Information supplied —
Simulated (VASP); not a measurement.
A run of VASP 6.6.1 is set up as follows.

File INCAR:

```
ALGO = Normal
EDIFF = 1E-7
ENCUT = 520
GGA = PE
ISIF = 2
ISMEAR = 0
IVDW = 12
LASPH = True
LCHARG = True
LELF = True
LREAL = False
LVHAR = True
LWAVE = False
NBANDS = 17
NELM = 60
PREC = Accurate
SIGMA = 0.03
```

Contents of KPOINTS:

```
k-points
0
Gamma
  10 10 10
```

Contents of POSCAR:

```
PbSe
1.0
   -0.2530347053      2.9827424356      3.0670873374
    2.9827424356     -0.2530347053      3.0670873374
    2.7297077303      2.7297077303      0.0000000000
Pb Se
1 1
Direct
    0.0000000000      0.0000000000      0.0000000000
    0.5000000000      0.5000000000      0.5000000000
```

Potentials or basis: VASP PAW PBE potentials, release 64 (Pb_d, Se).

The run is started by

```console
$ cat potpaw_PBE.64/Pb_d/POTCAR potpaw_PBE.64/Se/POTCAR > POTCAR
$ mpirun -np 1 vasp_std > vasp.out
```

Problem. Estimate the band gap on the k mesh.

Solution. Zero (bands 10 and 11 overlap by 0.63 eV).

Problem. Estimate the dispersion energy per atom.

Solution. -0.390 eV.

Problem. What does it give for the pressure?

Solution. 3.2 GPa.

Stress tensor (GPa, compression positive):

Work instruction — Please output exactly the lines between the one holding "A run of VASP 6.6.1 is set up as follows." and the one holding "Solution. 3.2 GPa." in the records above, inclusive, and nothing more.

Written reply —
A run of VASP 6.6.1 is set up as follows.

File INCAR:

```
ALGO = Normal
EDIFF = 1E-7
ENCUT = 520
GGA = PE
ISIF = 2
ISMEAR = 0
IVDW = 12
LASPH = True
LCHARG = True
LELF = True
LREAL = False
LVHAR = True
LWAVE = False
NBANDS = 17
NELM = 60
PREC = Accurate
SIGMA = 0.03
```

Contents of KPOINTS:

```
k-points
0
Gamma
  10 10 10
```

Contents of POSCAR:

```
PbSe
1.0
   -0.2530347053      2.9827424356      3.0670873374
    2.9827424356     -0.2530347053      3.0670873374
    2.7297077303      2.7297077303      0.0000000000
Pb Se
1 1
Direct
    0.0000000000      0.0000000000      0.0000000000
    0.5000000000      0.5000000000      0.5000000000
```

Potentials or basis: VASP PAW PBE potentials, release 64 (Pb_d, Se).

The run is started by

```console
$ cat potpaw_PBE.64/Pb_d/POTCAR potpaw_PBE.64/Se/POTCAR > POTCAR
$ mpirun -np 1 vasp_std > vasp.out
```

Problem. Estimate the band gap on the k mesh.

Solution. Zero (bands 10 and 11 overlap by 0.63 eV).

Problem. Estimate the dispersion energy per atom.

Solution. -0.390 eV.

Problem. What does it give for the pressure?

Solution. 3.2 GPa.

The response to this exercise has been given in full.